#### [RECORDS SUPPLIED]
+++

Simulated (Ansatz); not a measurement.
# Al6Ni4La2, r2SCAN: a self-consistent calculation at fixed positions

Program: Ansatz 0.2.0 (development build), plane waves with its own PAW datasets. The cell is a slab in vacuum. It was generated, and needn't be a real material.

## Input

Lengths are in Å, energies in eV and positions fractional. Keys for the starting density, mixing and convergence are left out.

+++

The entire listing above, every line of it, should be copied out exactly.

Simulated (Ansatz); not a measurement.
# Al6Ni4La2, r2SCAN: a self-consistent calculation at fixed positions

Program: Ansatz 0.2.0 (development build), plane waves with its own PAW datasets. The cell is a slab in vacuum. It was generated, and needn't be a real material.

## Input

Lengths are in Å, energies in eV and positions fractional. Keys for the starting density, mixing and convergence are left out.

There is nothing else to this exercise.